• EXCERPTED DATA
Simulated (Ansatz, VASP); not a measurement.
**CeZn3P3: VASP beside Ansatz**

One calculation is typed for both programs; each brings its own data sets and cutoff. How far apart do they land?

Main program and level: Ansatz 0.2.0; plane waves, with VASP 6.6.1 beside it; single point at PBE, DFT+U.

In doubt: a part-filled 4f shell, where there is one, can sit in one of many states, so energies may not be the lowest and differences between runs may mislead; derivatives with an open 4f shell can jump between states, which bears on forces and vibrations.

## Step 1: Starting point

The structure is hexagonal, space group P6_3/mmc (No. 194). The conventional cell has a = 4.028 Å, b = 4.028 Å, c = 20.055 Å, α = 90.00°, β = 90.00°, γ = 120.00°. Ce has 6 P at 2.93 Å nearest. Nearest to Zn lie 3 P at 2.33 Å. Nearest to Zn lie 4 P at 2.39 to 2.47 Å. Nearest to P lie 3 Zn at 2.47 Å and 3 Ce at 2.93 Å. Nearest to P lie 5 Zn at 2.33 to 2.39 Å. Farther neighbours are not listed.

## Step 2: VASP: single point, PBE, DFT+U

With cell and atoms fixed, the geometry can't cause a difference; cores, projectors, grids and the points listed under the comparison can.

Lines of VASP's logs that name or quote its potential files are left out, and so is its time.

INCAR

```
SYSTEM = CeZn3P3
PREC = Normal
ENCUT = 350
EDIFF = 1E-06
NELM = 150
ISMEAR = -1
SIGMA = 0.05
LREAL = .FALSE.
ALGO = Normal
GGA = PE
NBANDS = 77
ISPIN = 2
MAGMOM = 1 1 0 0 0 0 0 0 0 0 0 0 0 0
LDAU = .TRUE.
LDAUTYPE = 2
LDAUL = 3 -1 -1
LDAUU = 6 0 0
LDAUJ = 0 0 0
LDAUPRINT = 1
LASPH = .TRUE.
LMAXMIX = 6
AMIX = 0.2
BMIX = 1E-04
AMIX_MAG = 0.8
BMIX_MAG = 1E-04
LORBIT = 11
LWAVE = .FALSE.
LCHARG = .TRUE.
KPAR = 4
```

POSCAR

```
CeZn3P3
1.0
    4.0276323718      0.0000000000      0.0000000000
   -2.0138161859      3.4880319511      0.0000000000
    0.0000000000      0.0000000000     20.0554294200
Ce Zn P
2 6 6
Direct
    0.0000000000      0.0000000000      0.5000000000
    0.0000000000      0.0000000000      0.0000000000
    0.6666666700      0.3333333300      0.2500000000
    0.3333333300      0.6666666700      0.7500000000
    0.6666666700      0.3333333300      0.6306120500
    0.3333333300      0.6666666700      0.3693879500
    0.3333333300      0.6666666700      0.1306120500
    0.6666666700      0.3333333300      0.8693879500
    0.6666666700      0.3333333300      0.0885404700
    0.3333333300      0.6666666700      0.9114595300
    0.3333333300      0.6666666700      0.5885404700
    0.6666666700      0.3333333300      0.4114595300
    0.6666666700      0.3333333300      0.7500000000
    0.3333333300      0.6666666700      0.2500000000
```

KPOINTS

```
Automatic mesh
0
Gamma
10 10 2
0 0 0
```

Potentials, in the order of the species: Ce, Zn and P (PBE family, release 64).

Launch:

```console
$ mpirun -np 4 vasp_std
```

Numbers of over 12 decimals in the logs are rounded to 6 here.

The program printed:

• WORK TASK
Reproduce every line of the entries above, unchanged, from the very first one down to and including the line containing "## Step 1: Starting point".

• ANSWER SPACE
Simulated (Ansatz, VASP); not a measurement.
**CeZn3P3: VASP beside Ansatz**

One calculation is typed for both programs; each brings its own data sets and cutoff. How far apart do they land?

Main program and level: Ansatz 0.2.0; plane waves, with VASP 6.6.1 beside it; single point at PBE, DFT+U.

In doubt: a part-filled 4f shell, where there is one, can sit in one of many states, so energies may not be the lowest and differences between runs may mislead; derivatives with an open 4f shell can jump between states, which bears on forces and vibrations.

## Step 1: Starting point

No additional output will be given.